++++ Dataset records ++++

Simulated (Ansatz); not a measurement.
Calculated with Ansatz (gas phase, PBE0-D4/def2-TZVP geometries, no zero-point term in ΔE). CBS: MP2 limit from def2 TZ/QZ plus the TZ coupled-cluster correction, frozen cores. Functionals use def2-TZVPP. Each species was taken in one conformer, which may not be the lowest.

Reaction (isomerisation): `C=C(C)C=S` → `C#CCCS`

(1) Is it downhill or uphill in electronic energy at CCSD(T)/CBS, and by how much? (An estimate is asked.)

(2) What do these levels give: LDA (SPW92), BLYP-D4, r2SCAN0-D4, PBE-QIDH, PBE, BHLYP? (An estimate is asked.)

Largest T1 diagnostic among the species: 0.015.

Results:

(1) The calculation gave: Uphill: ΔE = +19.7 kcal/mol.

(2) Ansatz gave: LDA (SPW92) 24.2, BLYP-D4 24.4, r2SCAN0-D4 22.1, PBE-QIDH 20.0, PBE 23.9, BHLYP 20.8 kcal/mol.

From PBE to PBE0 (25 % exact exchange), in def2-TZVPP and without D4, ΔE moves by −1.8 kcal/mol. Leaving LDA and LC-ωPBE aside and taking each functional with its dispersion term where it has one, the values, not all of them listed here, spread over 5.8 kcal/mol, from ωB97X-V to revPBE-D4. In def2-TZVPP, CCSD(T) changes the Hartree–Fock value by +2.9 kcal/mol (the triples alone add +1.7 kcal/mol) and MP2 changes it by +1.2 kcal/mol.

++++

* Requirement: Exactly as written, repeat the lines from the start of the listing through the line containing "(1) Is it downhill", both included.

* Exercise response:
Simulated (Ansatz); not a measurement.
Calculated with Ansatz (gas phase, PBE0-D4/def2-TZVP geometries, no zero-point term in ΔE). CBS: MP2 limit from def2 TZ/QZ plus the TZ coupled-cluster correction, frozen cores. Functionals use def2-TZVPP. Each species was taken in one conformer, which may not be the lowest.

Reaction (isomerisation): `C=C(C)C=S` → `C#CCCS`

(1) Is it downhill or uphill in electronic energy at CCSD(T)/CBS, and by how much? (An estimate is asked.)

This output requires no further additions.